• INFORMATION PROVIDED:
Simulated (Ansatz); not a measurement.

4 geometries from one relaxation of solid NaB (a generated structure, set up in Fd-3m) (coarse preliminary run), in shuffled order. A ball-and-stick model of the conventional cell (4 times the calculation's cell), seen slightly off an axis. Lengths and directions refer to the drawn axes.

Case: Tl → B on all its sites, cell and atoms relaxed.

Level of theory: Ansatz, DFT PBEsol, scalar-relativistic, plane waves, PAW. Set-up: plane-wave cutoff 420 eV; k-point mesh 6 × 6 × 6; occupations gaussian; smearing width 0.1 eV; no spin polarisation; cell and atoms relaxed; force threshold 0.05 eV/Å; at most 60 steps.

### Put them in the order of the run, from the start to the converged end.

• WORK INSTRUCTION:
What you give back must match the material exactly, beginning with its first line and ending with the line holding "4 geometries from".

• ANSWER AREA:
Simulated (Ansatz); not a measurement.

4 geometries from one relaxation of solid NaB (a generated structure, set up in Fd-3m) (coarse preliminary run), in shuffled order. A ball-and-stick model of the conventional cell (4 times the calculation's cell), seen slightly off an axis. Lengths and directions refer to the drawn axes.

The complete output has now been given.